---- Record extracts

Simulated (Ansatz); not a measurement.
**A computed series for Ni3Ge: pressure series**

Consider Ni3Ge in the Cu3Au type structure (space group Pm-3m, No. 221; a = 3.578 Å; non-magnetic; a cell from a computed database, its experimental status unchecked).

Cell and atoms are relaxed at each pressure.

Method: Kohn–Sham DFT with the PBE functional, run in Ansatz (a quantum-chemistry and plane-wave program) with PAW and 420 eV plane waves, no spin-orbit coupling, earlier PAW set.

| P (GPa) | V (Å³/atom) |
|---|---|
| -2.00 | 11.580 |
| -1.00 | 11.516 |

--------

> **Exercise**:
Each line of the data must be written out exactly as it appears.

> **Expected answer**:
Simulated (Ansatz); not a measurement.
**A computed series for Ni3Ge: pressure series**

Consider Ni3Ge in the Cu3Au type structure (space group Pm-3m, No. 221; a = 3.578 Å; non-magnetic; a cell from a computed database, its experimental status unchecked).

Cell and atoms are relaxed at each pressure.

Method: Kohn–Sham DFT with the PBE functional, run in Ansatz (a quantum-chemistry and plane-wave program) with PAW and 420 eV plane waves, no spin-orbit coupling, earlier PAW set.

| P (GPa) | V (Å³/atom) |
|---|---|
| -2.00 | 11.580 |
| -1.00 | 11.516 |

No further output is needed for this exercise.